* _Provided information_
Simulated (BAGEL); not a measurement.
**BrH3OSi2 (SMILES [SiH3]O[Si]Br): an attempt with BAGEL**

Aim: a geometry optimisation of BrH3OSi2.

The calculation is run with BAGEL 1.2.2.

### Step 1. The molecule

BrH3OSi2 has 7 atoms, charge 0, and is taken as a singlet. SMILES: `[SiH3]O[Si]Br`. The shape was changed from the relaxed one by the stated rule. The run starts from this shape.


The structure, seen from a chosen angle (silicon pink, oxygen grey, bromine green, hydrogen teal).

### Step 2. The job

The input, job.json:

* _Work item_
Copy the lines from the start of the data verbatim, stopping after the line containing "### Step 1. The molecule".

* _Problem solution_
Simulated (BAGEL); not a measurement.
**BrH3OSi2 (SMILES [SiH3]O[Si]Br): an attempt with BAGEL**

Aim: a geometry optimisation of BrH3OSi2.

The calculation is run with BAGEL 1.2.2.

### Step 1. The molecule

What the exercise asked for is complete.